Assignment
Set down a word-for-word copy of the data below, limited to the lines from the first through the line with "### Step 1. Starting point".

Top of Records supplied

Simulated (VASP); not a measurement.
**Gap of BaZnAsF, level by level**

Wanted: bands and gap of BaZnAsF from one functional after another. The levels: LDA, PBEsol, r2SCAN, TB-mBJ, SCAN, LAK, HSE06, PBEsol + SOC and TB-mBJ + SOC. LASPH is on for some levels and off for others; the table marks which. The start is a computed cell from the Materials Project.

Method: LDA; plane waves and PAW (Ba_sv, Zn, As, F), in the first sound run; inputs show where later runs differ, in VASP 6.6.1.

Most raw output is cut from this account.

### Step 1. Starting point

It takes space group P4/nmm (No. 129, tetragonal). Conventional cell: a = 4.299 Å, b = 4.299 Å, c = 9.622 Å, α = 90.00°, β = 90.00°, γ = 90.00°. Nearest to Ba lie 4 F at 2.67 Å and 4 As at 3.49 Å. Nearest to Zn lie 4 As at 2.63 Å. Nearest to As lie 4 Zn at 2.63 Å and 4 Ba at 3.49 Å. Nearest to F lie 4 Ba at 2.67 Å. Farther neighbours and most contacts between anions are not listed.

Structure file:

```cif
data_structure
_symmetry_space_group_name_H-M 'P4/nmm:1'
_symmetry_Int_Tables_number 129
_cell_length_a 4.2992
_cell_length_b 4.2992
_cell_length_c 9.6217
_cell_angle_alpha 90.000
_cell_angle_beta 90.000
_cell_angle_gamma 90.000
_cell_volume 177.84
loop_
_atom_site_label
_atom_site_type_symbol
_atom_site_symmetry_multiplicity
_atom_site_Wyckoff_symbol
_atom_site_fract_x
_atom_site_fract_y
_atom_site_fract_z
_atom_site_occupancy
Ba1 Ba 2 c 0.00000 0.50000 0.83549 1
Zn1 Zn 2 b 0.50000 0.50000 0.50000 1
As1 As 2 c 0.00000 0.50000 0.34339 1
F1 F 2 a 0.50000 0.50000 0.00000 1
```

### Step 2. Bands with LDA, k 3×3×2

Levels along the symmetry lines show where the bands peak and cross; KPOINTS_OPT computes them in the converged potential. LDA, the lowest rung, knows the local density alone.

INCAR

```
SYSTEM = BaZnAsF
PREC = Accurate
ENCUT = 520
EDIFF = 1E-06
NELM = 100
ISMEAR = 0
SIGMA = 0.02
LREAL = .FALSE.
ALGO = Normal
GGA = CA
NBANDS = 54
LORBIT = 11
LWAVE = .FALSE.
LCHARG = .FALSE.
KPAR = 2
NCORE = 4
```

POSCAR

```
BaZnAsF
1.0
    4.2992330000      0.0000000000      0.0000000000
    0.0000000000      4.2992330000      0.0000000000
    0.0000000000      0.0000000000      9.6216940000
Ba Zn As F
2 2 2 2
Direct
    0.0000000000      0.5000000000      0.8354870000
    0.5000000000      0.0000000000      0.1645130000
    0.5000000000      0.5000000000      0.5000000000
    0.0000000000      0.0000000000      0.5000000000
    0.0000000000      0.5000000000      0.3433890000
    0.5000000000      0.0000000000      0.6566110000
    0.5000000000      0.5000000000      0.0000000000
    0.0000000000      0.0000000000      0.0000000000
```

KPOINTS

Bottom of Records supplied

Task response
Simulated (VASP); not a measurement.
**Gap of BaZnAsF, level by level**

Wanted: bands and gap of BaZnAsF from one functional after another. The levels: LDA, PBEsol, r2SCAN, TB-mBJ, SCAN, LAK, HSE06, PBEsol + SOC and TB-mBJ + SOC. LASPH is on for some levels and off for others; the table marks which. The start is a computed cell from the Materials Project.

Method: LDA; plane waves and PAW (Ba_sv, Zn, As, F), in the first sound run; inputs show where later runs differ, in VASP 6.6.1.

Most raw output is cut from this account.

### Step 1. Starting point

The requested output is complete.